** Opening DATASET EXTRACT block **
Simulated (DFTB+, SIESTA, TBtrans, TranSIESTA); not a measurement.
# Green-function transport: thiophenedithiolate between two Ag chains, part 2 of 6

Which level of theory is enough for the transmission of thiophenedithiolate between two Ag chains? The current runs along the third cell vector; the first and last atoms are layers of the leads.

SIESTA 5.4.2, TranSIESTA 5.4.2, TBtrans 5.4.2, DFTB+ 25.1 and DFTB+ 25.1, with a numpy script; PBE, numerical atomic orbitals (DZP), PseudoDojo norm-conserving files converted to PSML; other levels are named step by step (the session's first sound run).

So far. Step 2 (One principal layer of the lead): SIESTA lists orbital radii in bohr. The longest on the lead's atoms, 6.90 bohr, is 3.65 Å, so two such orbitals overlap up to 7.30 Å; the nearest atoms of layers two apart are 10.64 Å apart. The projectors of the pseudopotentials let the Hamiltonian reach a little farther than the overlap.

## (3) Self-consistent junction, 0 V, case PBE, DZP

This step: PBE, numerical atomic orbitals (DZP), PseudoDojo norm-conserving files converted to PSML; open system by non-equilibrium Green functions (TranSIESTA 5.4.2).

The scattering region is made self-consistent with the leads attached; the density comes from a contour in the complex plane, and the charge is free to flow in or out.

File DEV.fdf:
** Closing DATASET EXTRACT block **

◆ ASSIGNMENT:
Your answer should consist of the material above, written out word for word.

◆ RESPONSE BOX:
Simulated (DFTB+, SIESTA, TBtrans, TranSIESTA); not a measurement.
# Green-function transport: thiophenedithiolate between two Ag chains, part 2 of 6

Which level of theory is enough for the transmission of thiophenedithiolate between two Ag chains? The current runs along the third cell vector; the first and last atoms are layers of the leads.

SIESTA 5.4.2, TranSIESTA 5.4.2, TBtrans 5.4.2, DFTB+ 25.1 and DFTB+ 25.1, with a numpy script; PBE, numerical atomic orbitals (DZP), PseudoDojo norm-conserving files converted to PSML; other levels are named step by step (the session's first sound run).

So far. Step 2 (One principal layer of the lead): SIESTA lists orbital radii in bohr. The longest on the lead's atoms, 6.90 bohr, is 3.65 Å, so two such orbitals overlap up to 7.30 Å; the nearest atoms of layers two apart are 10.64 Å apart. The projectors of the pseudopotentials let the Hamiltonian reach a little farther than the overlap.

## (3) Self-consistent junction, 0 V, case PBE, DZP

This step: PBE, numerical atomic orbitals (DZP), PseudoDojo norm-conserving files converted to PSML; open system by non-equilibrium Green functions (TranSIESTA 5.4.2).

The scattering region is made self-consistent with the leads attached; the density comes from a contour in the complex plane, and the charge is free to flow in or out.

File DEV.fdf:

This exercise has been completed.